***

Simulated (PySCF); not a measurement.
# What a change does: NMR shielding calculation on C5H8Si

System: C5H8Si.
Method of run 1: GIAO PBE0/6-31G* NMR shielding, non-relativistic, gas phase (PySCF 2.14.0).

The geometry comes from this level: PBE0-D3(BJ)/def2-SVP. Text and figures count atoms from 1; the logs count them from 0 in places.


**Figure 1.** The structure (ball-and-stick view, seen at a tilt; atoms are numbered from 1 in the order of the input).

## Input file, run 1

***

What is needed is an exact copy of the lines from the start of the listing through the line where "of the input)." sits, please, both end lines included and nothing more.

▶ **YOUR SOLUTION**
Simulated (PySCF); not a measurement.
# What a change does: NMR shielding calculation on C5H8Si

System: C5H8Si.
Method of run 1: GIAO PBE0/6-31G* NMR shielding, non-relativistic, gas phase (PySCF 2.14.0).

The geometry comes from this level: PBE0-D3(BJ)/def2-SVP. Text and figures count atoms from 1; the logs count them from 0 in places.


**Figure 1.** The structure (ball-and-stick view, seen at a tilt; atoms are numbered from 1 in the order of the input).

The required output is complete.